== WORK REQUEST ==
Your answer should be the lines below from the one holding "520 | 420 |" through the one holding "Estimate Ansatz's values.", copied exactly and with nothing else.

● ● ● ● ● ● ●
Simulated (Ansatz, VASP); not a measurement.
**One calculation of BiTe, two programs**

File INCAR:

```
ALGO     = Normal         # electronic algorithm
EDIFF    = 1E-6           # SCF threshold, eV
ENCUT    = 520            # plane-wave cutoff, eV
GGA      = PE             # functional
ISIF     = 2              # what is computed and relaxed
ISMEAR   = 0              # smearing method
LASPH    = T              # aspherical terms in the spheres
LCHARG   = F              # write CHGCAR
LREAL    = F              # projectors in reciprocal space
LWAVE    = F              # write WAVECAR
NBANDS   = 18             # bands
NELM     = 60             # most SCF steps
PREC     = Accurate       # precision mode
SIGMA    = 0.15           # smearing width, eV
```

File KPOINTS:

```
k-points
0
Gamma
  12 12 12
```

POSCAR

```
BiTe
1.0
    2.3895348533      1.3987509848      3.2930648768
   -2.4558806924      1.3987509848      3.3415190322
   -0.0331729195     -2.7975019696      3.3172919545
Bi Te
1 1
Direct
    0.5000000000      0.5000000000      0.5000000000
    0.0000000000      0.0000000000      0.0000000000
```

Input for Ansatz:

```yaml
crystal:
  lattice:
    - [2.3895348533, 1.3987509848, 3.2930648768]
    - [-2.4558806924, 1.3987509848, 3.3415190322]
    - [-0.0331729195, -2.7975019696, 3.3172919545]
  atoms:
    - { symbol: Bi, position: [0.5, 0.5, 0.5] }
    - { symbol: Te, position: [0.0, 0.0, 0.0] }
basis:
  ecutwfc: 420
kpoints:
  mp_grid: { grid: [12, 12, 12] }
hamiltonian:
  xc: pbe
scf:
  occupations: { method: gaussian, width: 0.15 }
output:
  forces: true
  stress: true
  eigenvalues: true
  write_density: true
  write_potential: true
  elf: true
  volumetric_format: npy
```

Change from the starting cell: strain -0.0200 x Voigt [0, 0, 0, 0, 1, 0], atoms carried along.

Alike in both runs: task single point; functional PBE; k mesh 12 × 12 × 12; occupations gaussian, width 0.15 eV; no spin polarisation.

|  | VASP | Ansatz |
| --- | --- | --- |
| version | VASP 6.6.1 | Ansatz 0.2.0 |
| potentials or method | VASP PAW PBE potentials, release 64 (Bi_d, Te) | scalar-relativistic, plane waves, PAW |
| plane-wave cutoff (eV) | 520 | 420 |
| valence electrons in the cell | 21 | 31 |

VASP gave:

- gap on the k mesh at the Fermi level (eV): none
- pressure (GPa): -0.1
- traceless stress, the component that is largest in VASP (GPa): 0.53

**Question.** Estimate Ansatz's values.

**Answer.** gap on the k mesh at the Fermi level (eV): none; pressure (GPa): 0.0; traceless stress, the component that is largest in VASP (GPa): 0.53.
● ● ● ● ● ● ●

== RESPONSE AREA ==
| plane-wave cutoff (eV) | 520 | 420 |
| valence electrons in the cell | 21 | 31 |

VASP gave:

- gap on the k mesh at the Fermi level (eV): none
- pressure (GPa): -0.1
- traceless stress, the component that is largest in VASP (GPa): 0.53

**Question.** Estimate Ansatz's values.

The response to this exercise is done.